> RECORD EXCERPTS:
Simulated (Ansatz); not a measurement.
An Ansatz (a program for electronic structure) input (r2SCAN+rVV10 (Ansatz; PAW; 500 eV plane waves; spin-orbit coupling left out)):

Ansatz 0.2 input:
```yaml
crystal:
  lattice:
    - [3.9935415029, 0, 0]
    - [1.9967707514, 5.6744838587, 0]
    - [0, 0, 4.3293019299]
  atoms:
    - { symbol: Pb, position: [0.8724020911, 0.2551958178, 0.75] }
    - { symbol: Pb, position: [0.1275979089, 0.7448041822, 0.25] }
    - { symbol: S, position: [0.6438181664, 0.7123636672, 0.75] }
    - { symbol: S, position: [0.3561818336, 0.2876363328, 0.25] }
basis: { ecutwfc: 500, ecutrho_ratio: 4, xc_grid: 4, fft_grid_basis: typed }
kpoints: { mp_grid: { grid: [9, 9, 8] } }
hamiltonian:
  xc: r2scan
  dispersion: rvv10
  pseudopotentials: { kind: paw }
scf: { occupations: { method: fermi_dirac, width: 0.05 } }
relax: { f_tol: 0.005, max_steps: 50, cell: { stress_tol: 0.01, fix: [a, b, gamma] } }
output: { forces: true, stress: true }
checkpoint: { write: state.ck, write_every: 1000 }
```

> WORK ITEM:
Restate the data word for word.

> TASK RESPONSE:
Simulated (Ansatz); not a measurement.
An Ansatz (a program for electronic structure) input (r2SCAN+rVV10 (Ansatz; PAW; 500 eV plane waves; spin-orbit coupling left out)):

Ansatz 0.2 input:
```yaml
crystal:
  lattice:
    - [3.9935415029, 0, 0]
    - [1.9967707514, 5.6744838587, 0]
    - [0, 0, 4.3293019299]
  atoms:
    - { symbol: Pb, position: [0.8724020911, 0.2551958178, 0.75] }
    - { symbol: Pb, position: [0.1275979089, 0.7448041822, 0.25] }
    - { symbol: S, position: [0.6438181664, 0.7123636672, 0.75] }
    - { symbol: S, position: [0.3561818336, 0.2876363328, 0.25] }
basis: { ecutwfc: 500, ecutrho_ratio: 4, xc_grid: 4, fft_grid_basis: typed }
kpoints: { mp_grid: { grid: [9, 9, 8] } }
hamiltonian:
  xc: r2scan
  dispersion: rvv10
  pseudopotentials: { kind: paw }
scf: { occupations: { method: fermi_dirac, width: 0.05 } }
relax: { f_tol: 0.005, max_steps: 50, cell: { stress_tol: 0.01, fix: [a, b, gamma] } }
output: { forces: true, stress: true }
checkpoint: { write: state.ck, write_every: 1000 }
```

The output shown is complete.